With no omissions, write out every record given below.

• • • • •
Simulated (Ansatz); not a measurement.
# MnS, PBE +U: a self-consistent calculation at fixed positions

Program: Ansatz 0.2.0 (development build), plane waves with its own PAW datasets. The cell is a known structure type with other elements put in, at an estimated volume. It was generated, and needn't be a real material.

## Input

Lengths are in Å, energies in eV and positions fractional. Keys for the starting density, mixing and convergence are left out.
• • • • •

Answer section:
Simulated (Ansatz); not a measurement.
# MnS, PBE +U: a self-consistent calculation at fixed positions

Program: Ansatz 0.2.0 (development build), plane waves with its own PAW datasets. The cell is a known structure type with other elements put in, at an estimated volume. It was generated, and needn't be a real material.

## Input

Lengths are in Å, energies in eV and positions fractional. Keys for the starting density, mixing and convergence are left out.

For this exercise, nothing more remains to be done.